**EXTRACTED DATA**.
□ □ □ □
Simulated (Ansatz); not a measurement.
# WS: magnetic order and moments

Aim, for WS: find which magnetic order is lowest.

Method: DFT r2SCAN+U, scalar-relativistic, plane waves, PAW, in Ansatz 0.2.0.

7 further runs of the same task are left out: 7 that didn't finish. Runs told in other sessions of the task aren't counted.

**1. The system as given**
□ □ □ □

**WORK ORDER**.
Please reproduce the records above in their entirety, exactly as given.

**RESULT**.
Simulated (Ansatz); not a measurement.
# WS: magnetic order and moments

Aim, for WS: find which magnetic order is lowest.

Method: DFT r2SCAN+U, scalar-relativistic, plane waves, PAW, in Ansatz 0.2.0.

7 further runs of the same task are left out: 7 that didn't finish. Runs told in other sessions of the task aren't counted.

**1. The system as given**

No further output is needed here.